ACTION ITEM |
Could you reproduce, word for word, everything below from the line containing "# Eu₂O₃: X-ray powder diffraction" down to the line containing "Eu₂O₃ (space group", with both of those lines included and no others?

DATASET CONTENT |
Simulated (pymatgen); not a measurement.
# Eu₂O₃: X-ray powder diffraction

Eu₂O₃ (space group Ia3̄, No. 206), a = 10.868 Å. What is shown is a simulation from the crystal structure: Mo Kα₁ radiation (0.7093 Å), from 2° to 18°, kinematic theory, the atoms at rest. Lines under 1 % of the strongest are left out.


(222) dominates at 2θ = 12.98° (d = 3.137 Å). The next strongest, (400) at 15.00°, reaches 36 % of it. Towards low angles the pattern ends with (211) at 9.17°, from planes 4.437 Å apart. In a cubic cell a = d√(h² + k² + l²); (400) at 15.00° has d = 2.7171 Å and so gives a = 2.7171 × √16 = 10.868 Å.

YOUR RESPONSE |
# Eu₂O₃: X-ray powder diffraction

Eu₂O₃ (space group Ia3̄, No. 206), a = 10.868 Å. What is shown is a simulation from the crystal structure: Mo Kα₁ radiation (0.7093 Å), from 2° to 18°, kinematic theory, the atoms at rest. Lines under 1 % of the strongest are left out.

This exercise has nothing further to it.